__Source data__:
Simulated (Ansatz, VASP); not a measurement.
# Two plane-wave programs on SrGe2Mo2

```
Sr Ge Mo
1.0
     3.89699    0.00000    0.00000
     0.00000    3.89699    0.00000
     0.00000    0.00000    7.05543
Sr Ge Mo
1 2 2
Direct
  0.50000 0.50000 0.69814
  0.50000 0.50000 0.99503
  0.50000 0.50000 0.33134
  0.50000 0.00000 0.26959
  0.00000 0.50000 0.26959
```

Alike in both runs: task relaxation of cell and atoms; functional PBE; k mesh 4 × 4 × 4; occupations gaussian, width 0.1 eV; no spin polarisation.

__Task item__: Everything in the records above should be written out again exactly.

__Task result__:
Simulated (Ansatz, VASP); not a measurement.
# Two plane-wave programs on SrGe2Mo2

```
Sr Ge Mo
1.0
     3.89699    0.00000    0.00000
     0.00000    3.89699    0.00000
     0.00000    0.00000    7.05543
Sr Ge Mo
1 2 2
Direct
  0.50000 0.50000 0.69814
  0.50000 0.50000 0.99503
  0.50000 0.50000 0.33134
  0.50000 0.00000 0.26959
  0.00000 0.50000 0.26959
```

Alike in both runs: task relaxation of cell and atoms; functional PBE; k mesh 4 × 4 × 4; occupations gaussian, width 0.1 eV; no spin polarisation.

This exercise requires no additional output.